GIVEN INFORMATION: Begin
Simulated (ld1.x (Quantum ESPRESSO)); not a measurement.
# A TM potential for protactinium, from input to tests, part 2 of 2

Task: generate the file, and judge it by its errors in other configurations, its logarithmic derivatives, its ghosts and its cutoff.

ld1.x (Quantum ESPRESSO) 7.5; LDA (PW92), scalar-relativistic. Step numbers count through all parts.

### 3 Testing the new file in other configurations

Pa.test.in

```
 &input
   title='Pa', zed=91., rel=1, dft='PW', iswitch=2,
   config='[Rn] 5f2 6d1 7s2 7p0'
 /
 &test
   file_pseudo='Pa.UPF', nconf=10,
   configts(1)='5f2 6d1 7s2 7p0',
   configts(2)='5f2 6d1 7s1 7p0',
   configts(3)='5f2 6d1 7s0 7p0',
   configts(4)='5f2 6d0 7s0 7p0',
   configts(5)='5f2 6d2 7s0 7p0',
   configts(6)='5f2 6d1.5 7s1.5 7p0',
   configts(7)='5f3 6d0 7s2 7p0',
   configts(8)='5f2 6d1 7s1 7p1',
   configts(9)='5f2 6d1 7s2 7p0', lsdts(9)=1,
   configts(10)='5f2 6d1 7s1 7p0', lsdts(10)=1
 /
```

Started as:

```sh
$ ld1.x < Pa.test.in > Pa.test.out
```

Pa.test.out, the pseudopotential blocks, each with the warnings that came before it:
GIVEN INFORMATION: End

BRIEF: Reproduce exactly the lines from the beginning of the entries above up to and including the line that contains "ld1.x (Quantum ESPRESSO) 7.5;".

PROBLEM SOLUTION:
Simulated (ld1.x (Quantum ESPRESSO)); not a measurement.
# A TM potential for protactinium, from input to tests, part 2 of 2

Task: generate the file, and judge it by its errors in other configurations, its logarithmic derivatives, its ghosts and its cutoff.

ld1.x (Quantum ESPRESSO) 7.5; LDA (PW92), scalar-relativistic. Step numbers count through all parts.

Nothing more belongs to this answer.